**Stored data**
☆ ☆ ☆ ☆

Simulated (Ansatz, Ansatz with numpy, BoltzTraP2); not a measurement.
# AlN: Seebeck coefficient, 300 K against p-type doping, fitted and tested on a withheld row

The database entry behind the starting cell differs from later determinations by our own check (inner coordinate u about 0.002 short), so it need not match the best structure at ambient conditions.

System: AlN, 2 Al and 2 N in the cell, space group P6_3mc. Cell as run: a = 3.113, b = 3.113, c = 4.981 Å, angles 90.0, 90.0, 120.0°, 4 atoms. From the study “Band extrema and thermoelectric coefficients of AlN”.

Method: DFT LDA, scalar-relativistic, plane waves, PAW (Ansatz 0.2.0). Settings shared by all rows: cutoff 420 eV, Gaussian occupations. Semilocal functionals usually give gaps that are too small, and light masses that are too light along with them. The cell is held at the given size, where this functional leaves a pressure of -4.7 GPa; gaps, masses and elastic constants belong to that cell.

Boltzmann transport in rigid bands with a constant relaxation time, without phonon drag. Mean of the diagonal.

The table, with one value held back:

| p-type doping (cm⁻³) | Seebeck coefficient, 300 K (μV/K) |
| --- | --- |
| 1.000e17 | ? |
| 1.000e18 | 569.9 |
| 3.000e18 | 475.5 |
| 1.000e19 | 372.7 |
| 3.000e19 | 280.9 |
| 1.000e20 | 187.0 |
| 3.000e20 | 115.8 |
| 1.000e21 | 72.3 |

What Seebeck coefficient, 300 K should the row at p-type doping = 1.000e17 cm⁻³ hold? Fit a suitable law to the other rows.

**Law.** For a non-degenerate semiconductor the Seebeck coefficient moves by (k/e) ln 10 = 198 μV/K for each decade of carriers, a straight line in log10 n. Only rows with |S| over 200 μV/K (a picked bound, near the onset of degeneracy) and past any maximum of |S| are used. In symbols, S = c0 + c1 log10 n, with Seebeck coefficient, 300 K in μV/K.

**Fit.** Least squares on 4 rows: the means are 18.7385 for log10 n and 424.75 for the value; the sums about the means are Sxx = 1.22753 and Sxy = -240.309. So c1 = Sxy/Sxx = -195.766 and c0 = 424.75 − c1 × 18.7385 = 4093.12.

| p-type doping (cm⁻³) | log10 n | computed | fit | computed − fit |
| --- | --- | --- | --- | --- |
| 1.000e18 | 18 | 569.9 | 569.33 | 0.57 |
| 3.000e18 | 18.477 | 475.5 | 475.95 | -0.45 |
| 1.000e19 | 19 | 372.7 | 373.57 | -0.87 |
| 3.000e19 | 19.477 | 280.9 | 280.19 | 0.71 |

☆ ☆ ☆ ☆

**Assigned task**
Please print, exactly and with nothing else, the lines from the first line of the entries through the line containing "System: AlN, 2".

**Answer area**
Simulated (Ansatz, Ansatz with numpy, BoltzTraP2); not a measurement.
# AlN: Seebeck coefficient, 300 K against p-type doping, fitted and tested on a withheld row

The database entry behind the starting cell differs from later determinations by our own check (inner coordinate u about 0.002 short), so it need not match the best structure at ambient conditions.

System: AlN, 2 Al and 2 N in the cell, space group P6_3mc. Cell as run: a = 3.113, b = 3.113, c = 4.981 Å, angles 90.0, 90.0, 120.0°, 4 atoms. From the study “Band extrema and thermoelectric coefficients of AlN”.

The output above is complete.